⁂

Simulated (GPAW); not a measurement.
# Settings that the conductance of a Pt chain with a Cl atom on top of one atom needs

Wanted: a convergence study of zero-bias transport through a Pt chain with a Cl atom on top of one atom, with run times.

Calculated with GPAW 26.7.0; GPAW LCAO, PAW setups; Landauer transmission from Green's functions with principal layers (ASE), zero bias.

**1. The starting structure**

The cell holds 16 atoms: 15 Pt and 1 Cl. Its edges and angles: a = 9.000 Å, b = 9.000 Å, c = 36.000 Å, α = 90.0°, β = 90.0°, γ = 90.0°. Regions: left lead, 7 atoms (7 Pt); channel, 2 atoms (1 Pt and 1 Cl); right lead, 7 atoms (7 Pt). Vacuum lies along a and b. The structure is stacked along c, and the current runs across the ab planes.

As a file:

⁂

ASSIGNED TASK: Set out the complete listing exactly as shown.

ANSWER AREA:
Simulated (GPAW); not a measurement.
# Settings that the conductance of a Pt chain with a Cl atom on top of one atom needs

Wanted: a convergence study of zero-bias transport through a Pt chain with a Cl atom on top of one atom, with run times.

Calculated with GPAW 26.7.0; GPAW LCAO, PAW setups; Landauer transmission from Green's functions with principal layers (ASE), zero bias.

**1. The starting structure**

The cell holds 16 atoms: 15 Pt and 1 Cl. Its edges and angles: a = 9.000 Å, b = 9.000 Å, c = 36.000 Å, α = 90.0°, β = 90.0°, γ = 90.0°. Regions: left lead, 7 atoms (7 Pt); channel, 2 atoms (1 Pt and 1 Cl); right lead, 7 atoms (7 Pt). Vacuum lies along a and b. The structure is stacked along c, and the current runs across the ab planes.

As a file:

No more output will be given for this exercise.